Requirement
An exact copy of the listing is what is needed here; write it out in full.

[Opening Data section]

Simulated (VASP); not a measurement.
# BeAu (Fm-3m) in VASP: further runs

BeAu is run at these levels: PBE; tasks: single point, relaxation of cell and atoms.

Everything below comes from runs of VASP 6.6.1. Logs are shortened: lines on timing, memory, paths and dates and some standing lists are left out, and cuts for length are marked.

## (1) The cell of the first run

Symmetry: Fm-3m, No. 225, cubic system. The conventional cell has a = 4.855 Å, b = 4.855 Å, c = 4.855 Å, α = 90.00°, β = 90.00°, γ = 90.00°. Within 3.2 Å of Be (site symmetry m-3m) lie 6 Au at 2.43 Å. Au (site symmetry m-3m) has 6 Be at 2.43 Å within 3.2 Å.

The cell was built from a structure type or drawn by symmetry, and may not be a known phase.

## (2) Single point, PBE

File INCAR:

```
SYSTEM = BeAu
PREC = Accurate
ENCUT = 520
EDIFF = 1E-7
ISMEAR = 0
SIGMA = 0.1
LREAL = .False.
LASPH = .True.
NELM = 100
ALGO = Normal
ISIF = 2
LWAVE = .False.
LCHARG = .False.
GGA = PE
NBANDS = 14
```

[Closing Data section]

Written response
Simulated (VASP); not a measurement.
# BeAu (Fm-3m) in VASP: further runs

BeAu is run at these levels: PBE; tasks: single point, relaxation of cell and atoms.

Everything below comes from runs of VASP 6.6.1. Logs are shortened: lines on timing, memory, paths and dates and some standing lists are left out, and cuts for length are marked.

## (1) The cell of the first run

Symmetry: Fm-3m, No. 225, cubic system. The conventional cell has a = 4.855 Å, b = 4.855 Å, c = 4.855 Å, α = 90.00°, β = 90.00°, γ = 90.00°. Within 3.2 Å of Be (site symmetry m-3m) lie 6 Au at 2.43 Å. Au (site symmetry m-3m) has 6 Be at 2.43 Å within 3.2 Å.

The cell was built from a structure type or drawn by symmetry, and may not be a known phase.

## (2) Single point, PBE

File INCAR:

```
SYSTEM = BeAu
PREC = Accurate
ENCUT = 520
EDIFF = 1E-7
ISMEAR = 0
SIGMA = 0.1
LREAL = .False.
LASPH = .True.
NELM = 100
ALGO = Normal
ISIF = 2
LWAVE = .False.
LCHARG = .False.
GGA = PE
NBANDS = 14
```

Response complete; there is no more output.